+ + + + + + +
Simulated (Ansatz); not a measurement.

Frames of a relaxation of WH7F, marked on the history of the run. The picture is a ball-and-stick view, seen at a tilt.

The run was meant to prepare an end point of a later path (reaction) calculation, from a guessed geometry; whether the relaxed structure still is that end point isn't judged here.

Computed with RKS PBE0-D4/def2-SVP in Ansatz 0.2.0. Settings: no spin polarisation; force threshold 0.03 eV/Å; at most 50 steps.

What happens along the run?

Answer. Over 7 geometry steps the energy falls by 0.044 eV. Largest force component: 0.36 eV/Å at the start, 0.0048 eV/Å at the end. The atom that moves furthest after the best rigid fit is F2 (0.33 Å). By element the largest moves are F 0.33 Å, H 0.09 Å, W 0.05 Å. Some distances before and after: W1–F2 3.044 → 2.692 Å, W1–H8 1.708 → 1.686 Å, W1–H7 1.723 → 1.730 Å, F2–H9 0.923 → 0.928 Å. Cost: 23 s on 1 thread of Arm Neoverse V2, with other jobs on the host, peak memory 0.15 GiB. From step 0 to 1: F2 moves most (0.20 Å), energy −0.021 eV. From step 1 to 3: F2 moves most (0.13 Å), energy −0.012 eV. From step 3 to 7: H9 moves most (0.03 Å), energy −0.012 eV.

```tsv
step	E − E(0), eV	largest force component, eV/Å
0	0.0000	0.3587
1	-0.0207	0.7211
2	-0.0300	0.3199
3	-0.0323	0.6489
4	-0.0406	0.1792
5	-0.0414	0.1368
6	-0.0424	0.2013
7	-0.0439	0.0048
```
+ + + + + + +

Please give back, exactly as it stands above, the stretch from the line with "The run was" through the line with "What happens along the run?", and no line outside it.

The run was meant to prepare an end point of a later path (reaction) calculation, from a guessed geometry; whether the relaxed structure still is that end point isn't judged here.

Computed with RKS PBE0-D4/def2-SVP in Ansatz 0.2.0. Settings: no spin polarisation; force threshold 0.03 eV/Å; at most 50 steps.

What happens along the run?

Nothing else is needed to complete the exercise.